Source material:
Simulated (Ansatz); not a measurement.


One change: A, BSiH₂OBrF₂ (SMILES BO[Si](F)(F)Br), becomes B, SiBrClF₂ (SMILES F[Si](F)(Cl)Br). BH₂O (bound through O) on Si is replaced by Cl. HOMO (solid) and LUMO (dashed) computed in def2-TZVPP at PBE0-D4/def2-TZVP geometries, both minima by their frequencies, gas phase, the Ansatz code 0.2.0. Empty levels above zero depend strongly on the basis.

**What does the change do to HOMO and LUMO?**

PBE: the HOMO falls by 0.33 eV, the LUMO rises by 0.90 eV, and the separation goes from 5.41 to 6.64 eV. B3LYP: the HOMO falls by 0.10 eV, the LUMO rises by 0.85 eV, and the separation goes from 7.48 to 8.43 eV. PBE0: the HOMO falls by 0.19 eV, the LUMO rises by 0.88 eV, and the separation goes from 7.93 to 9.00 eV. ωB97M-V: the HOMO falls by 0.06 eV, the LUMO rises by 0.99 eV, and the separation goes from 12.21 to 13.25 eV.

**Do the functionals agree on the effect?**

Work instruction: Exactly as written, reproduce the whole listing.

Answer area:
Simulated (Ansatz); not a measurement.


One change: A, BSiH₂OBrF₂ (SMILES BO[Si](F)(F)Br), becomes B, SiBrClF₂ (SMILES F[Si](F)(Cl)Br). BH₂O (bound through O) on Si is replaced by Cl. HOMO (solid) and LUMO (dashed) computed in def2-TZVPP at PBE0-D4/def2-TZVP geometries, both minima by their frequencies, gas phase, the Ansatz code 0.2.0. Empty levels above zero depend strongly on the basis.

**What does the change do to HOMO and LUMO?**

PBE: the HOMO falls by 0.33 eV, the LUMO rises by 0.90 eV, and the separation goes from 5.41 to 6.64 eV. B3LYP: the HOMO falls by 0.10 eV, the LUMO rises by 0.85 eV, and the separation goes from 7.48 to 8.43 eV. PBE0: the HOMO falls by 0.19 eV, the LUMO rises by 0.88 eV, and the separation goes from 7.93 to 9.00 eV. ωB97M-V: the HOMO falls by 0.06 eV, the LUMO rises by 0.99 eV, and the separation goes from 12.21 to 13.25 eV.

**Do the functionals agree on the effect?**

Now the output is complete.